— ACTION ITEM —
The lines from the top of the data down to the line with "(states/eV a cell) |" should be repeated exactly, both ends included.

• • • •
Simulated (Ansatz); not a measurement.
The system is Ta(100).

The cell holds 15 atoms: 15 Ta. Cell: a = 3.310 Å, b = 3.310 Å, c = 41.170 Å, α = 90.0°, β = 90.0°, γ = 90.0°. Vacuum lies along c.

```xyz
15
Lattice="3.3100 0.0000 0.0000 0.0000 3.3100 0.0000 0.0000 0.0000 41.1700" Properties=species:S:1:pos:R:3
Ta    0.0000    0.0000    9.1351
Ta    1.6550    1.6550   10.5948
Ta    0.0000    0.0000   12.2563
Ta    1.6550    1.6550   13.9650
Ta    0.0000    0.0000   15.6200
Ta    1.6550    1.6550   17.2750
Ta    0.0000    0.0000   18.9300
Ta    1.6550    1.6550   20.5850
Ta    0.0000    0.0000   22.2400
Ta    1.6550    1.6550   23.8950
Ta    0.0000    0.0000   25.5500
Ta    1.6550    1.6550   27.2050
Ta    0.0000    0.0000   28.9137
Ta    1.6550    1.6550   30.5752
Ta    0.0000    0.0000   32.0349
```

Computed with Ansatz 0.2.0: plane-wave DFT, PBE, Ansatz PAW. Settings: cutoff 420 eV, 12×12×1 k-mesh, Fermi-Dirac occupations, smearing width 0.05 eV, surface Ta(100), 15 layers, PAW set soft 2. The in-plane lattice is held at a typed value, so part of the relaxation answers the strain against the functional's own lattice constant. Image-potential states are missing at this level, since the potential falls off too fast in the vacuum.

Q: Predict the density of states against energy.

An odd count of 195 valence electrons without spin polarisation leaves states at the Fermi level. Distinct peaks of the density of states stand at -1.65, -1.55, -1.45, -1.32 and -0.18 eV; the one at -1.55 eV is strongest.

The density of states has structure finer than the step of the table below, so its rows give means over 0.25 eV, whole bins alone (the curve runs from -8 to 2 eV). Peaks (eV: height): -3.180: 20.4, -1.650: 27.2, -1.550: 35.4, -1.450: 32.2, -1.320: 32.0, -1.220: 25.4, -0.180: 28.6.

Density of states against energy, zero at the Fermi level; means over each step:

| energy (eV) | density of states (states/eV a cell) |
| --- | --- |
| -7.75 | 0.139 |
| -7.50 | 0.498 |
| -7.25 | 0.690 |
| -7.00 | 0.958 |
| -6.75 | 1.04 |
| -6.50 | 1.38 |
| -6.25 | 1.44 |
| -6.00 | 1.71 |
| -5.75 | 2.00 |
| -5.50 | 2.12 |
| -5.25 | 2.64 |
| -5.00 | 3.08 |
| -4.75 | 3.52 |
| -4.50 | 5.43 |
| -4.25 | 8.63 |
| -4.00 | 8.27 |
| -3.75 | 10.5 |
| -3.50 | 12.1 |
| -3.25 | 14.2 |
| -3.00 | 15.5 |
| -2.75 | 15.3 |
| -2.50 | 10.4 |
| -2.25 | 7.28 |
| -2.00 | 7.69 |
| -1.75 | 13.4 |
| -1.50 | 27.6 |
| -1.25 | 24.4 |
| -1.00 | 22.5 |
• • • •

— WRITTEN ANSWER —
Simulated (Ansatz); not a measurement.
The system is Ta(100).

The cell holds 15 atoms: 15 Ta. Cell: a = 3.310 Å, b = 3.310 Å, c = 41.170 Å, α = 90.0°, β = 90.0°, γ = 90.0°. Vacuum lies along c.

```xyz
15
Lattice="3.3100 0.0000 0.0000 0.0000 3.3100 0.0000 0.0000 0.0000 41.1700" Properties=species:S:1:pos:R:3
Ta    0.0000    0.0000    9.1351
Ta    1.6550    1.6550   10.5948
Ta    0.0000    0.0000   12.2563
Ta    1.6550    1.6550   13.9650
Ta    0.0000    0.0000   15.6200
Ta    1.6550    1.6550   17.2750
Ta    0.0000    0.0000   18.9300
Ta    1.6550    1.6550   20.5850
Ta    0.0000    0.0000   22.2400
Ta    1.6550    1.6550   23.8950
Ta    0.0000    0.0000   25.5500
Ta    1.6550    1.6550   27.2050
Ta    0.0000    0.0000   28.9137
Ta    1.6550    1.6550   30.5752
Ta    0.0000    0.0000   32.0349
```

Computed with Ansatz 0.2.0: plane-wave DFT, PBE, Ansatz PAW. Settings: cutoff 420 eV, 12×12×1 k-mesh, Fermi-Dirac occupations, smearing width 0.05 eV, surface Ta(100), 15 layers, PAW set soft 2. The in-plane lattice is held at a typed value, so part of the relaxation answers the strain against the functional's own lattice constant. Image-potential states are missing at this level, since the potential falls off too fast in the vacuum.

Q: Predict the density of states against energy.

An odd count of 195 valence electrons without spin polarisation leaves states at the Fermi level. Distinct peaks of the density of states stand at -1.65, -1.55, -1.45, -1.32 and -0.18 eV; the one at -1.55 eV is strongest.

The density of states has structure finer than the step of the table below, so its rows give means over 0.25 eV, whole bins alone (the curve runs from -8 to 2 eV). Peaks (eV: height): -3.180: 20.4, -1.650: 27.2, -1.550: 35.4, -1.450: 32.2, -1.320: 32.0, -1.220: 25.4, -0.180: 28.6.

Density of states against energy, zero at the Fermi level; means over each step:

| energy (eV) | density of states (states/eV a cell) |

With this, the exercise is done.